---------- Data shown ----------
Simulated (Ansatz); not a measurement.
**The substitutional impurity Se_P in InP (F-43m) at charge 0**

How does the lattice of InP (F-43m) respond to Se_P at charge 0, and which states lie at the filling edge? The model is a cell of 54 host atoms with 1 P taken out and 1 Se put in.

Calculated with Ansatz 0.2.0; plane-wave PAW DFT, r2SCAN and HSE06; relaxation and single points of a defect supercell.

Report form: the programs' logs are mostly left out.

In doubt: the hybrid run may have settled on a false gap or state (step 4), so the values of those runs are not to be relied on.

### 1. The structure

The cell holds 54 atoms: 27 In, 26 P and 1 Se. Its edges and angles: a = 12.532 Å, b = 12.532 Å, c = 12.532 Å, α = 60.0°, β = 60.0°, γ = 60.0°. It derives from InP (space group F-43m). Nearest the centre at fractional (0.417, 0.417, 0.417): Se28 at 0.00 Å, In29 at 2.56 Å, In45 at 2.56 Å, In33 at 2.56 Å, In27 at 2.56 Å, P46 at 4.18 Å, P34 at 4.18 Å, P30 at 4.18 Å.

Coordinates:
----------

Brief - Reproduce the records above line by line, without any change, up to and including the line that holds "The cell holds".

Exercise output -
Simulated (Ansatz); not a measurement.
**The substitutional impurity Se_P in InP (F-43m) at charge 0**

How does the lattice of InP (F-43m) respond to Se_P at charge 0, and which states lie at the filling edge? The model is a cell of 54 host atoms with 1 P taken out and 1 Se put in.

Calculated with Ansatz 0.2.0; plane-wave PAW DFT, r2SCAN and HSE06; relaxation and single points of a defect supercell.

Report form: the programs' logs are mostly left out.

In doubt: the hybrid run may have settled on a false gap or state (step 4), so the values of those runs are not to be relied on.

### 1. The structure

The cell holds 54 atoms: 27 In, 26 P and 1 Se. Its edges and angles: a = 12.532 Å, b = 12.532 Å, c = 12.532 Å, α = 60.0°, β = 60.0°, γ = 60.0°. It derives from InP (space group F-43m). Nearest the centre at fractional (0.417, 0.417, 0.417): Se28 at 0.00 Å, In29 at 2.56 Å, In45 at 2.56 Å, In33 at 2.56 Å, In27 at 2.56 Å, P46 at 4.18 Å, P34 at 4.18 Å, P30 at 4.18 Å.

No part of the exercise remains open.